- - - -

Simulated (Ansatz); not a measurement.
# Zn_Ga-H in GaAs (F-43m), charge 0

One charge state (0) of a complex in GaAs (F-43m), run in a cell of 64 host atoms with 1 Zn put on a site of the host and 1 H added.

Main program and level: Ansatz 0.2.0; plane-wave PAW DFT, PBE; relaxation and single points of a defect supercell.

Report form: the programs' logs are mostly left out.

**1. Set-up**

- - - -

▶ Work instruction
Give the data again exactly, line for line.

▶ Exercise result
Simulated (Ansatz); not a measurement.
# Zn_Ga-H in GaAs (F-43m), charge 0

One charge state (0) of a complex in GaAs (F-43m), run in a cell of 64 host atoms with 1 Zn put on a site of the host and 1 H added.

Main program and level: Ansatz 0.2.0; plane-wave PAW DFT, PBE; relaxation and single points of a defect supercell.

Report form: the programs' logs are mostly left out.

**1. Set-up**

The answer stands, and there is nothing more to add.